Your output should be the lines from the start of the data through the line containing "Do the functionals agree on the effect?", exactly and nothing more.

<<<<

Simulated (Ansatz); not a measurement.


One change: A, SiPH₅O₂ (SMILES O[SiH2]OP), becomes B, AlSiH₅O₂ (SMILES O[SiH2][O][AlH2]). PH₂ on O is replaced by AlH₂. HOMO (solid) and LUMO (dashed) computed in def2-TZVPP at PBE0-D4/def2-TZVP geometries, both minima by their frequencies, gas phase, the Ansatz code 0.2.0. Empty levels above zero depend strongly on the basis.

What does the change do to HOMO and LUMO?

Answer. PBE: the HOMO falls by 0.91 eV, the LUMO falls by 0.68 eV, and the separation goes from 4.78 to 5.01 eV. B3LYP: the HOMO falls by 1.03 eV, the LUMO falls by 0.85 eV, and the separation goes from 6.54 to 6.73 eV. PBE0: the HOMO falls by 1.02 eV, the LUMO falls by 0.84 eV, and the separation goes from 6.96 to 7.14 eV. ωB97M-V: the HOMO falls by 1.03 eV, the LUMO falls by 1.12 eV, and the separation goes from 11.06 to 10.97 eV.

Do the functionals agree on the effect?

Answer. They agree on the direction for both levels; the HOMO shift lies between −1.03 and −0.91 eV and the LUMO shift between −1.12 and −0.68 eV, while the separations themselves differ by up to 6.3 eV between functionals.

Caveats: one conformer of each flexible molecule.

>>>>

▸ EXERCISE RESULT:
Simulated (Ansatz); not a measurement.


One change: A, SiPH₅O₂ (SMILES O[SiH2]OP), becomes B, AlSiH₅O₂ (SMILES O[SiH2][O][AlH2]). PH₂ on O is replaced by AlH₂. HOMO (solid) and LUMO (dashed) computed in def2-TZVPP at PBE0-D4/def2-TZVP geometries, both minima by their frequencies, gas phase, the Ansatz code 0.2.0. Empty levels above zero depend strongly on the basis.

What does the change do to HOMO and LUMO?

Answer. PBE: the HOMO falls by 0.91 eV, the LUMO falls by 0.68 eV, and the separation goes from 4.78 to 5.01 eV. B3LYP: the HOMO falls by 1.03 eV, the LUMO falls by 0.85 eV, and the separation goes from 6.54 to 6.73 eV. PBE0: the HOMO falls by 1.02 eV, the LUMO falls by 0.84 eV, and the separation goes from 6.96 to 7.14 eV. ωB97M-V: the HOMO falls by 1.03 eV, the LUMO falls by 1.12 eV, and the separation goes from 11.06 to 10.97 eV.

Do the functionals agree on the effect?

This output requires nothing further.